### Work item
Repeat, exactly as written, the lines of the records below from the first through the line with "B2u in cm⁻¹.", but none past it.

### Supplied data
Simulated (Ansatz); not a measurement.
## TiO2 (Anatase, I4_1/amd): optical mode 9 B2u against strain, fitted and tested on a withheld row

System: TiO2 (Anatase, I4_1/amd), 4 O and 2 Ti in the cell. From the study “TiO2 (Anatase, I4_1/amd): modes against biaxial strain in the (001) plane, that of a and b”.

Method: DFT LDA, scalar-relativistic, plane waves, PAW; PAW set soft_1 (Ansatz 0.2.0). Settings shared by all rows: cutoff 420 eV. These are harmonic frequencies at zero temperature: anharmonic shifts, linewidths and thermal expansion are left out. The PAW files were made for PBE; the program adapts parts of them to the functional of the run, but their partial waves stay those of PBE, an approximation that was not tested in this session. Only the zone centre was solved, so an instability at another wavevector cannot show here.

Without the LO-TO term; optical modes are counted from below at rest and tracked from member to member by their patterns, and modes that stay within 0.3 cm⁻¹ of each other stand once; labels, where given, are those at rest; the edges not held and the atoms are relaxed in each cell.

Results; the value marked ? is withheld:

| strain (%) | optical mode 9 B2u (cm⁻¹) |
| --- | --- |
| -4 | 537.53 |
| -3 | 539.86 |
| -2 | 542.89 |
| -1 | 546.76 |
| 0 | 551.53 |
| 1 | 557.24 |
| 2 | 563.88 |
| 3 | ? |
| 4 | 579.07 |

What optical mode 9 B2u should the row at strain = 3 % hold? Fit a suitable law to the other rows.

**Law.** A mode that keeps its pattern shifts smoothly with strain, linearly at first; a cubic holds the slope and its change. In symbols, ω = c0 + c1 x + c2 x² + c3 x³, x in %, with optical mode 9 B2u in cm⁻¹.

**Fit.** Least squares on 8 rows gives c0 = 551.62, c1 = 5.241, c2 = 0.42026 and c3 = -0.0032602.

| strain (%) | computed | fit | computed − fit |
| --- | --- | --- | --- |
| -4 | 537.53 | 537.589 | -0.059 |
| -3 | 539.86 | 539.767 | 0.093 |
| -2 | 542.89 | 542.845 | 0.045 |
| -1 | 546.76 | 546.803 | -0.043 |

### Task output
Simulated (Ansatz); not a measurement.
## TiO2 (Anatase, I4_1/amd): optical mode 9 B2u against strain, fitted and tested on a withheld row

System: TiO2 (Anatase, I4_1/amd), 4 O and 2 Ti in the cell. From the study “TiO2 (Anatase, I4_1/amd): modes against biaxial strain in the (001) plane, that of a and b”.

Method: DFT LDA, scalar-relativistic, plane waves, PAW; PAW set soft_1 (Ansatz 0.2.0). Settings shared by all rows: cutoff 420 eV. These are harmonic frequencies at zero temperature: anharmonic shifts, linewidths and thermal expansion are left out. The PAW files were made for PBE; the program adapts parts of them to the functional of the run, but their partial waves stay those of PBE, an approximation that was not tested in this session. Only the zone centre was solved, so an instability at another wavevector cannot show here.

Without the LO-TO term; optical modes are counted from below at rest and tracked from member to member by their patterns, and modes that stay within 0.3 cm⁻¹ of each other stand once; labels, where given, are those at rest; the edges not held and the atoms are relaxed in each cell.

Results; the value marked ? is withheld:

| strain (%) | optical mode 9 B2u (cm⁻¹) |
| --- | --- |
| -4 | 537.53 |
| -3 | 539.86 |
| -2 | 542.89 |
| -1 | 546.76 |
| 0 | 551.53 |
| 1 | 557.24 |
| 2 | 563.88 |
| 3 | ? |
| 4 | 579.07 |

What optical mode 9 B2u should the row at strain = 3 % hold? Fit a suitable law to the other rows.

**Law.** A mode that keeps its pattern shifts smoothly with strain, linearly at first; a cubic holds the slope and its change. In symbols, ω = c0 + c1 x + c2 x² + c3 x³, x in %, with optical mode 9 B2u in cm⁻¹.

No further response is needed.